Segment Open
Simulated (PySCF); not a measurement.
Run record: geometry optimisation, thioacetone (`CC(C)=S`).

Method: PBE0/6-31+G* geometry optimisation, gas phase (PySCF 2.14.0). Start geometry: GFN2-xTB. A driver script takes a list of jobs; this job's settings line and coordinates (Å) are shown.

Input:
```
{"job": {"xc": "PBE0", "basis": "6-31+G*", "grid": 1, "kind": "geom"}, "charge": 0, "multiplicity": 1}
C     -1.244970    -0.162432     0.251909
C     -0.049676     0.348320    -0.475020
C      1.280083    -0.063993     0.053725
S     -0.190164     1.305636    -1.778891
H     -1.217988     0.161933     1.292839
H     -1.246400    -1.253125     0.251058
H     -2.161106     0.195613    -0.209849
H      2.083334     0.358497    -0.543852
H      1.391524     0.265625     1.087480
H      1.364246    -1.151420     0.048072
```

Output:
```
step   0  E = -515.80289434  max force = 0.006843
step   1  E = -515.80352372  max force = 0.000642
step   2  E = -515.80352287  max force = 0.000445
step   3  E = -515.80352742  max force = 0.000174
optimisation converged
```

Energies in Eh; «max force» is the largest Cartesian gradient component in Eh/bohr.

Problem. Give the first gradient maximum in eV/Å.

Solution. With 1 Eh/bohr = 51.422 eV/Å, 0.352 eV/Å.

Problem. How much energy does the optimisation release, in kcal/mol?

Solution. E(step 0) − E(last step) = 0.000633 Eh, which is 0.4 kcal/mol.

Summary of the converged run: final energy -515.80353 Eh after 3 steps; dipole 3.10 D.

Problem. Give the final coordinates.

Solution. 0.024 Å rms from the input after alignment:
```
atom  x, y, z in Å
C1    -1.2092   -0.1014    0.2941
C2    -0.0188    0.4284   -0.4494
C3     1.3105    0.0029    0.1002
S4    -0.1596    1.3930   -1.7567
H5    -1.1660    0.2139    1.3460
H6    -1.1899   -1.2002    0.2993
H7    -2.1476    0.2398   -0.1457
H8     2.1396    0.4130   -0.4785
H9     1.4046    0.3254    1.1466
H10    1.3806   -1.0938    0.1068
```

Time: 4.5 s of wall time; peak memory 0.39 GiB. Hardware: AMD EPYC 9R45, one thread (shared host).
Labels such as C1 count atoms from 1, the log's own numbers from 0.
Segment Closed

Copy only this part of the entries above: the line with "Problem. Give the final coordinates.", the line with "Time: 4.5 s", and the lines between, all exactly as written.

Problem. Give the final coordinates.

Solution. 0.024 Å rms from the input after alignment:
```
atom  x, y, z in Å
C1    -1.2092   -0.1014    0.2941
C2    -0.0188    0.4284   -0.4494
C3     1.3105    0.0029    0.1002
S4    -0.1596    1.3930   -1.7567
H5    -1.1660    0.2139    1.3460
H6    -1.1899   -1.2002    0.2993
H7    -2.1476    0.2398   -0.1457
H8     2.1396    0.4130   -0.4785
H9     1.4046    0.3254    1.1466
H10    1.3806   -1.0938    0.1068
```

Time: 4.5 s of wall time; peak memory 0.39 GiB. Hardware: AMD EPYC 9R45, one thread (shared host).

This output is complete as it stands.